<<<<

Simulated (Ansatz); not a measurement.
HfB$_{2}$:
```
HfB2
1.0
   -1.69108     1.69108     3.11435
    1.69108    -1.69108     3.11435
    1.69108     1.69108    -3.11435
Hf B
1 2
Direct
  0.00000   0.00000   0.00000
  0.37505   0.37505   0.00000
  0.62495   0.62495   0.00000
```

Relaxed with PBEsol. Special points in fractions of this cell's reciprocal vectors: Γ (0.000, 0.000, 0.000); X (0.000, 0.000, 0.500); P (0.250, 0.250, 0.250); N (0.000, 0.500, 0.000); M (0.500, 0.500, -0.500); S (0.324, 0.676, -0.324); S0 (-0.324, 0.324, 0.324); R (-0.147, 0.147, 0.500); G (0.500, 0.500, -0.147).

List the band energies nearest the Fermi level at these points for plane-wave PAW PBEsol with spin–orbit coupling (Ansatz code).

>>>>

Copy out the whole listing exactly.

Task result:
Simulated (Ansatz); not a measurement.
HfB$_{2}$:
```
HfB2
1.0
   -1.69108     1.69108     3.11435
    1.69108    -1.69108     3.11435
    1.69108     1.69108    -3.11435
Hf B
1 2
Direct
  0.00000   0.00000   0.00000
  0.37505   0.37505   0.00000
  0.62495   0.62495   0.00000
```

Relaxed with PBEsol. Special points in fractions of this cell's reciprocal vectors: Γ (0.000, 0.000, 0.000); X (0.000, 0.000, 0.500); P (0.250, 0.250, 0.250); N (0.000, 0.500, 0.000); M (0.500, 0.500, -0.500); S (0.324, 0.676, -0.324); S0 (-0.324, 0.324, 0.324); R (-0.147, 0.147, 0.500); G (0.500, 0.500, -0.147).

List the band energies nearest the Fermi level at these points for plane-wave PAW PBEsol with spin–orbit coupling (Ansatz code).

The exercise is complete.